— Assigned task —
The whole listing that follows should be printed again, unchanged.

— Record excerpts —
- Opening Delimiter -

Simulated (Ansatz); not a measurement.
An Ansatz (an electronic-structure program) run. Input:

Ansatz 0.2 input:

- Closing Delimiter -

— Task answer —
Simulated (Ansatz); not a measurement.
An Ansatz (an electronic-structure program) run. Input:

Ansatz 0.2 input:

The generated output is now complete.